Input data Block Start

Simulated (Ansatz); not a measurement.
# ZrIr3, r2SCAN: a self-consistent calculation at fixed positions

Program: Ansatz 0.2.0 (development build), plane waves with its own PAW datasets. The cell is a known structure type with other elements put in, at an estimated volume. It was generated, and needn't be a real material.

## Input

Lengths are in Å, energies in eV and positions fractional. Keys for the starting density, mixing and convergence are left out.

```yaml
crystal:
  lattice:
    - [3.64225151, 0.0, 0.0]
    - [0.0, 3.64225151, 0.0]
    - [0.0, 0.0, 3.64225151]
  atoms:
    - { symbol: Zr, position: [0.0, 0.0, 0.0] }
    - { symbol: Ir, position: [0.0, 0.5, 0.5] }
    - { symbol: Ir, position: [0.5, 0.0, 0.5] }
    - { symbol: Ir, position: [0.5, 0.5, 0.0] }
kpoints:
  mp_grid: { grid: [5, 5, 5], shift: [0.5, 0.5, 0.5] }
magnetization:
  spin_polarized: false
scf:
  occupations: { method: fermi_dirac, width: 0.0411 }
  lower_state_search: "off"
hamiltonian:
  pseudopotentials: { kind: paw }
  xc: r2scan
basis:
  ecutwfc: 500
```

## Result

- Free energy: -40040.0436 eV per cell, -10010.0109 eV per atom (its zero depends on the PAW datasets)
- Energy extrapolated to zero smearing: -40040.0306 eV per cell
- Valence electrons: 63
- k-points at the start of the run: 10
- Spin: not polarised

Input data Block End

▶ **Assignment**
Recreate the full listing above precisely.

▶ **Exercise solution**
Simulated (Ansatz); not a measurement.
# ZrIr3, r2SCAN: a self-consistent calculation at fixed positions

Program: Ansatz 0.2.0 (development build), plane waves with its own PAW datasets. The cell is a known structure type with other elements put in, at an estimated volume. It was generated, and needn't be a real material.

## Input

Lengths are in Å, energies in eV and positions fractional. Keys for the starting density, mixing and convergence are left out.

```yaml
crystal:
  lattice:
    - [3.64225151, 0.0, 0.0]
    - [0.0, 3.64225151, 0.0]
    - [0.0, 0.0, 3.64225151]
  atoms:
    - { symbol: Zr, position: [0.0, 0.0, 0.0] }
    - { symbol: Ir, position: [0.0, 0.5, 0.5] }
    - { symbol: Ir, position: [0.5, 0.0, 0.5] }
    - { symbol: Ir, position: [0.5, 0.5, 0.0] }
kpoints:
  mp_grid: { grid: [5, 5, 5], shift: [0.5, 0.5, 0.5] }
magnetization:
  spin_polarized: false
scf:
  occupations: { method: fermi_dirac, width: 0.0411 }
  lower_state_search: "off"
hamiltonian:
  pseudopotentials: { kind: paw }
  xc: r2scan
basis:
  ecutwfc: 500
```

## Result

- Free energy: -40040.0436 eV per cell, -10010.0109 eV per atom (its zero depends on the PAW datasets)
- Energy extrapolated to zero smearing: -40040.0306 eV per cell
- Valence electrons: 63
- k-points at the start of the run: 10
- Spin: not polarised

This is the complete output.